***** RECORD EXCERPTS *****

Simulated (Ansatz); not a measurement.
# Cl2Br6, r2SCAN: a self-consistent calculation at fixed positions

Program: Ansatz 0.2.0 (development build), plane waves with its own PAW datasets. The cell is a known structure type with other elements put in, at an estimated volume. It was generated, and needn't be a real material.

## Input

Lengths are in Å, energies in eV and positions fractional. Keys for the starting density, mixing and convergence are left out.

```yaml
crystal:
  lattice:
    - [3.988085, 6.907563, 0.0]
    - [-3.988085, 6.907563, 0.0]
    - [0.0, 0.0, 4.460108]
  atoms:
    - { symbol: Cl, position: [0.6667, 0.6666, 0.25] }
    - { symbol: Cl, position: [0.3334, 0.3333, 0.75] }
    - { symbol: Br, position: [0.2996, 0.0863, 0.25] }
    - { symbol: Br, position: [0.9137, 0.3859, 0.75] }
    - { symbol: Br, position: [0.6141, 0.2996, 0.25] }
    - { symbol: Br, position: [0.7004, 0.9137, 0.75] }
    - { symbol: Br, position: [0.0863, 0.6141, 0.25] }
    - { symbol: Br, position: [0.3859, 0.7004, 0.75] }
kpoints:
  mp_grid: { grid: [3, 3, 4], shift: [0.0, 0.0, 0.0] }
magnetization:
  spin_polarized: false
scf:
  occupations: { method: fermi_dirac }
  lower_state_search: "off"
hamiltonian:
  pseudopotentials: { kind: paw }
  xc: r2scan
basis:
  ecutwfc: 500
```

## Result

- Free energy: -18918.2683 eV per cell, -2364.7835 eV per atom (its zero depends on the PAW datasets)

*****

**BRIEF:**
From the first line of the data above to the line holding "# Cl2Br6, r2SCAN: a", reproduce each line exactly; emit no other lines.

**WRITTEN RESPONSE:**
Simulated (Ansatz); not a measurement.
# Cl2Br6, r2SCAN: a self-consistent calculation at fixed positions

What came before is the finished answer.